**ASSIGNED TASK**
Below are some records; reproduce every one of them exactly.

**DATA TO EXAMINE**
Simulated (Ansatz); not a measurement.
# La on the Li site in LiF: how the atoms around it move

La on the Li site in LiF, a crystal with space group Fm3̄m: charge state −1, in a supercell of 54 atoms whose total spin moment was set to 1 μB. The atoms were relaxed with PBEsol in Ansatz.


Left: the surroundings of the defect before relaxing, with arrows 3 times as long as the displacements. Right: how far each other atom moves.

**REPLY**
Simulated (Ansatz); not a measurement.
# La on the Li site in LiF: how the atoms around it move

La on the Li site in LiF, a crystal with space group Fm3̄m: charge state −1, in a supercell of 54 atoms whose total spin moment was set to 1 μB. The atoms were relaxed with PBEsol in Ansatz.


Left: the surroundings of the defect before relaxing, with arrows 3 times as long as the displacements. Right: how far each other atom moves.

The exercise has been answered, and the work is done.